=== Brief ===
What you return must match the listing below exactly.

++++++
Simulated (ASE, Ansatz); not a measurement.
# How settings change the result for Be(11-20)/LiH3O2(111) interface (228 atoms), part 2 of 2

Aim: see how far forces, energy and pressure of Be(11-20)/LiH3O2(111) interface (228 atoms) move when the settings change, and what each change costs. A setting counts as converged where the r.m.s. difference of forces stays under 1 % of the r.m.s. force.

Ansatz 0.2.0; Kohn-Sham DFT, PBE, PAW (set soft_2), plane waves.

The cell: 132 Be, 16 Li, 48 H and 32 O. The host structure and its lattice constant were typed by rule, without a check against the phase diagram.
++++++

=== Result ===
Simulated (ASE, Ansatz); not a measurement.
# How settings change the result for Be(11-20)/LiH3O2(111) interface (228 atoms), part 2 of 2

Aim: see how far forces, energy and pressure of Be(11-20)/LiH3O2(111) interface (228 atoms) move when the settings change, and what each change costs. A setting counts as converged where the r.m.s. difference of forces stays under 1 % of the r.m.s. force.

Ansatz 0.2.0; Kohn-Sham DFT, PBE, PAW (set soft_2), plane waves.

The cell: 132 Be, 16 Li, 48 H and 32 O. The host structure and its lattice constant were typed by rule, without a check against the phase diagram.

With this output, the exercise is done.